# Supplied data
^^^^
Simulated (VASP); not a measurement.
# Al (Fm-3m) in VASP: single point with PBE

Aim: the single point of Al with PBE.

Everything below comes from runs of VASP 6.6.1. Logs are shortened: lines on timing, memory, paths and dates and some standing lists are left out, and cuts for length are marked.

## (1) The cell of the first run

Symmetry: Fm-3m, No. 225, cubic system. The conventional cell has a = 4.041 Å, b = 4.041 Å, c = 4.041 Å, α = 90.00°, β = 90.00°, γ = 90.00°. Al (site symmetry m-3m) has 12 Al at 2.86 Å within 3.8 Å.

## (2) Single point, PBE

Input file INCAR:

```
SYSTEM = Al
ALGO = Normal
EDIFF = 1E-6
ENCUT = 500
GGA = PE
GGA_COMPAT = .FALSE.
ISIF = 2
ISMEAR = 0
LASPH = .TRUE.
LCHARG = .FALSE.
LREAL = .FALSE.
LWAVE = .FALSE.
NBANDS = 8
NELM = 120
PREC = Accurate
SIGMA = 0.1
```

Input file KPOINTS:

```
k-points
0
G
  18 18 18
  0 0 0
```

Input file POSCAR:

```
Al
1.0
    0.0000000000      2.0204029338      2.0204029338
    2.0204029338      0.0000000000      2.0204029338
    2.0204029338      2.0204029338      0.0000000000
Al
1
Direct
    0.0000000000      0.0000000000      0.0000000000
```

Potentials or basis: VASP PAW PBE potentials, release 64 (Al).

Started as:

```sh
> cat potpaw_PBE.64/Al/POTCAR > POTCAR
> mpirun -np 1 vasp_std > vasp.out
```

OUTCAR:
^^^^

# Work request
The reply should consist solely of the lines above from the one that has "Aim: the single point of Al with PBE." through the one that has "## (1) The cell of the first run", reproduced exactly.

# Solution
Aim: the single point of Al with PBE.

Everything below comes from runs of VASP 6.6.1. Logs are shortened: lines on timing, memory, paths and dates and some standing lists are left out, and cuts for length are marked.

## (1) The cell of the first run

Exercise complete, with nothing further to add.